## Stored data
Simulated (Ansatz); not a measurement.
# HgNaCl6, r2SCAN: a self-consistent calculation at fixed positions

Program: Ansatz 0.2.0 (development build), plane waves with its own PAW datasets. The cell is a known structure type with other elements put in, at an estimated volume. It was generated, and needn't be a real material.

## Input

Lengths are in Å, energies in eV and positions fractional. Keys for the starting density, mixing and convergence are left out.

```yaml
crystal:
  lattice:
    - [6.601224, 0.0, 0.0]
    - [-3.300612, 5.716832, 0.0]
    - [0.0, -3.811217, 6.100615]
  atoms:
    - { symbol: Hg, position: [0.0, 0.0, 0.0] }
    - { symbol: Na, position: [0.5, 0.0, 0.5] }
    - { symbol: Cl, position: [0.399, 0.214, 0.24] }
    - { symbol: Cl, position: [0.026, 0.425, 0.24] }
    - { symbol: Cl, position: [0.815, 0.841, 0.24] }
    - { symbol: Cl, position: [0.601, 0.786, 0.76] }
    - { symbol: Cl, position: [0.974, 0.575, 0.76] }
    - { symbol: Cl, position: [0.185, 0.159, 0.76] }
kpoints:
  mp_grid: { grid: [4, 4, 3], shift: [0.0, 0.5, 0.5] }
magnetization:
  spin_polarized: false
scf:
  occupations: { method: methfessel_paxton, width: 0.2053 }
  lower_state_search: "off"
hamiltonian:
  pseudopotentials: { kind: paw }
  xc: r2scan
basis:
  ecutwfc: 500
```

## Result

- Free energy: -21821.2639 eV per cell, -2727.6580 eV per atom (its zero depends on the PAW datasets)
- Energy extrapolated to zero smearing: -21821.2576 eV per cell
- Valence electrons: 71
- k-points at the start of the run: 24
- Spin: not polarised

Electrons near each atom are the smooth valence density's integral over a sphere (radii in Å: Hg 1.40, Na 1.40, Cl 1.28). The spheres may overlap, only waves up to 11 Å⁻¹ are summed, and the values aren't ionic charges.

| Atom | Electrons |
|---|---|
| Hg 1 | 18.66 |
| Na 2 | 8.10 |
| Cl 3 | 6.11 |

## Work task
Only the lines from the first line of the records through the line containing "Lengths are in" should be repeated, exactly as they appear.

## Response box
Simulated (Ansatz); not a measurement.
# HgNaCl6, r2SCAN: a self-consistent calculation at fixed positions

Program: Ansatz 0.2.0 (development build), plane waves with its own PAW datasets. The cell is a known structure type with other elements put in, at an estimated volume. It was generated, and needn't be a real material.

## Input

Lengths are in Å, energies in eV and positions fractional. Keys for the starting density, mixing and convergence are left out.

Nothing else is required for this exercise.